┌────────

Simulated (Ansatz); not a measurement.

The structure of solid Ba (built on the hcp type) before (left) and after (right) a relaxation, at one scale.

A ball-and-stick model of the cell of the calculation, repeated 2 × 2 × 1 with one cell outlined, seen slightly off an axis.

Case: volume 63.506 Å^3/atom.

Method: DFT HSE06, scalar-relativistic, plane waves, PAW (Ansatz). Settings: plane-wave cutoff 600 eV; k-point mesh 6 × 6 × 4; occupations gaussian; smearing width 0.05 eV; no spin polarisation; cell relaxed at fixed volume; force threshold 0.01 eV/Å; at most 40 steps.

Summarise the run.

└────────

• **TASK ITEM**
Please, from the material above, copy only the lines from the line with "Case: volume 63.506 Å^3/atom." up to and including the line with "Method: DFT HSE06, scalar-relativistic, plane", exactly as written.

• **ANSWER SECTION**
Case: volume 63.506 Å^3/atom.

Method: DFT HSE06, scalar-relativistic, plane waves, PAW (Ansatz). Settings: plane-wave cutoff 600 eV; k-point mesh 6 × 6 × 4; occupations gaussian; smearing width 0.05 eV; no spin polarisation; cell relaxed at fixed volume; force threshold 0.01 eV/Å; at most 40 steps.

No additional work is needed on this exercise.